**Task item**
Set down exactly the lines of the listing below, please, beginning with the first and ending with the line that holds "is C₂H₄OS ([CH3][C]([O])[SH]).".

**Provided information**
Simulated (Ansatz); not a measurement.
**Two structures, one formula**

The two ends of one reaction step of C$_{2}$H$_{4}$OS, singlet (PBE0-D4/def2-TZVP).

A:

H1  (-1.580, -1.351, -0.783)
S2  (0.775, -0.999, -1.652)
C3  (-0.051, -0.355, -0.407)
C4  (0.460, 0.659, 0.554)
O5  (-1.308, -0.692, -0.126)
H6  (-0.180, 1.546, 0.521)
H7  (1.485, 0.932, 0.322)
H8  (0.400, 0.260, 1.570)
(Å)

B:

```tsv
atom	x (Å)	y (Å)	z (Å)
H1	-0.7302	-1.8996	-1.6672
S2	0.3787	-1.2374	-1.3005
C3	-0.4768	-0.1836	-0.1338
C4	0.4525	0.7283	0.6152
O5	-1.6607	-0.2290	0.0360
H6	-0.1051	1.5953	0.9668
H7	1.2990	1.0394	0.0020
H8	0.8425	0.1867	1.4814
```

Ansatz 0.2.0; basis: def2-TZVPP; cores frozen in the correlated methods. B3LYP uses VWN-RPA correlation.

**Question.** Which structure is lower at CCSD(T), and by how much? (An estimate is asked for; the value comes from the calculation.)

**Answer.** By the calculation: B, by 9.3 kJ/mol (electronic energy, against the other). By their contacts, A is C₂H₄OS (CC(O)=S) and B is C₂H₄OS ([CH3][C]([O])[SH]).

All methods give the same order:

**Written response**
Simulated (Ansatz); not a measurement.
**Two structures, one formula**

The two ends of one reaction step of C$_{2}$H$_{4}$OS, singlet (PBE0-D4/def2-TZVP).

A:

H1  (-1.580, -1.351, -0.783)
S2  (0.775, -0.999, -1.652)
C3  (-0.051, -0.355, -0.407)
C4  (0.460, 0.659, 0.554)
O5  (-1.308, -0.692, -0.126)
H6  (-0.180, 1.546, 0.521)
H7  (1.485, 0.932, 0.322)
H8  (0.400, 0.260, 1.570)
(Å)

B:

```tsv
atom	x (Å)	y (Å)	z (Å)
H1	-0.7302	-1.8996	-1.6672
S2	0.3787	-1.2374	-1.3005
C3	-0.4768	-0.1836	-0.1338
C4	0.4525	0.7283	0.6152
O5	-1.6607	-0.2290	0.0360
H6	-0.1051	1.5953	0.9668
H7	1.2990	1.0394	0.0020
H8	0.8425	0.1867	1.4814
```

Ansatz 0.2.0; basis: def2-TZVPP; cores frozen in the correlated methods. B3LYP uses VWN-RPA correlation.

**Question.** Which structure is lower at CCSD(T), and by how much? (An estimate is asked for; the value comes from the calculation.)

**Answer.** By the calculation: B, by 9.3 kJ/mol (electronic energy, against the other). By their contacts, A is C₂H₄OS (CC(O)=S) and B is C₂H₄OS ([CH3][C]([O])[SH]).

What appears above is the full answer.